- Exercise:
Reproduce exactly the lines below, from the first through the one containing "Answer. Structure 2", and nothing more.

- Raw data:
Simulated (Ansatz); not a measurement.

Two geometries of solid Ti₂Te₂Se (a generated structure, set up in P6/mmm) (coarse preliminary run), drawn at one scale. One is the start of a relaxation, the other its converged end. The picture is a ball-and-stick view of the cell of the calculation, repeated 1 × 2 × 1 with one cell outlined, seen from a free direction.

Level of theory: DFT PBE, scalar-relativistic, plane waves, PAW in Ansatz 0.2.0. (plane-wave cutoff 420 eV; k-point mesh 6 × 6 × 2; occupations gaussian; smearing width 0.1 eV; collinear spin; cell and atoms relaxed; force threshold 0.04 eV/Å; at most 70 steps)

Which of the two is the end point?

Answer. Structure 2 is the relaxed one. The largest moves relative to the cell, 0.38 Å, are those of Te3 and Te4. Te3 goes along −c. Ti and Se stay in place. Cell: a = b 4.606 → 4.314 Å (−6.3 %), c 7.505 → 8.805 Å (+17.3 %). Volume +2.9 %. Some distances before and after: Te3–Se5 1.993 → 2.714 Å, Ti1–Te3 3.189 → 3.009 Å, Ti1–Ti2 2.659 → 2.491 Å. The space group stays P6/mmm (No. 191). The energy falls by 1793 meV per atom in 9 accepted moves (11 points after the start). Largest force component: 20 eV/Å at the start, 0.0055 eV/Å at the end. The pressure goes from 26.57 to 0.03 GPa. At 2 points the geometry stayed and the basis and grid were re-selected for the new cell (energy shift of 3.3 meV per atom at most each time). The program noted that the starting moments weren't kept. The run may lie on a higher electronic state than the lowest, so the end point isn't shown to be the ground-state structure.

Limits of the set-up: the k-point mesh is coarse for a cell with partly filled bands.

- Worked solution:
Simulated (Ansatz); not a measurement.

Two geometries of solid Ti₂Te₂Se (a generated structure, set up in P6/mmm) (coarse preliminary run), drawn at one scale. One is the start of a relaxation, the other its converged end. The picture is a ball-and-stick view of the cell of the calculation, repeated 1 × 2 × 1 with one cell outlined, seen from a free direction.

Level of theory: DFT PBE, scalar-relativistic, plane waves, PAW in Ansatz 0.2.0. (plane-wave cutoff 420 eV; k-point mesh 6 × 6 × 2; occupations gaussian; smearing width 0.1 eV; collinear spin; cell and atoms relaxed; force threshold 0.04 eV/Å; at most 70 steps)

Which of the two is the end point?

Answer. Structure 2 is the relaxed one. The largest moves relative to the cell, 0.38 Å, are those of Te3 and Te4. Te3 goes along −c. Ti and Se stay in place. Cell: a = b 4.606 → 4.314 Å (−6.3 %), c 7.505 → 8.805 Å (+17.3 %). Volume +2.9 %. Some distances before and after: Te3–Se5 1.993 → 2.714 Å, Ti1–Te3 3.189 → 3.009 Å, Ti1–Ti2 2.659 → 2.491 Å. The space group stays P6/mmm (No. 191). The energy falls by 1793 meV per atom in 9 accepted moves (11 points after the start). Largest force component: 20 eV/Å at the start, 0.0055 eV/Å at the end. The pressure goes from 26.57 to 0.03 GPa. At 2 points the geometry stayed and the basis and grid were re-selected for the new cell (energy shift of 3.3 meV per atom at most each time). The program noted that the starting moments weren't kept. The run may lie on a higher electronic state than the lowest, so the end point isn't shown to be the ground-state structure.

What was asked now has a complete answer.